Task item: Restate the opening lines of the material below word for word, stopping after the line that contains "The B–O bonds".

Provided data:
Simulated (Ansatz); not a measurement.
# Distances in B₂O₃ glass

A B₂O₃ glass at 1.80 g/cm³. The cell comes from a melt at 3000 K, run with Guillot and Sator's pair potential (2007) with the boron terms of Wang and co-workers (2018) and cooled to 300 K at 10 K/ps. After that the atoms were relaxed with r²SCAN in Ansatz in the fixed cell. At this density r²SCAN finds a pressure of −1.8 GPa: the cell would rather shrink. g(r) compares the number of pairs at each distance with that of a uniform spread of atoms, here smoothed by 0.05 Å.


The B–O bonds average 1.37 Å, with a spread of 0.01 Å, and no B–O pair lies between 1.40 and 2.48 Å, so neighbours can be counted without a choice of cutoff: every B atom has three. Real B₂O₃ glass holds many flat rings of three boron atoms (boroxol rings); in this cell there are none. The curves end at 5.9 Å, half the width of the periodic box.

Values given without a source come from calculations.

Task output:
Simulated (Ansatz); not a measurement.
# Distances in B₂O₃ glass

A B₂O₃ glass at 1.80 g/cm³. The cell comes from a melt at 3000 K, run with Guillot and Sator's pair potential (2007) with the boron terms of Wang and co-workers (2018) and cooled to 300 K at 10 K/ps. After that the atoms were relaxed with r²SCAN in Ansatz in the fixed cell. At this density r²SCAN finds a pressure of −1.8 GPa: the cell would rather shrink. g(r) compares the number of pairs at each distance with that of a uniform spread of atoms, here smoothed by 0.05 Å.


The B–O bonds average 1.37 Å, with a spread of 0.01 Å, and no B–O pair lies between 1.40 and 2.48 Å, so neighbours can be counted without a choice of cutoff: every B atom has three. Real B₂O₃ glass holds many flat rings of three boron atoms (boroxol rings); in this cell there are none. The curves end at 5.9 Å, half the width of the periodic box.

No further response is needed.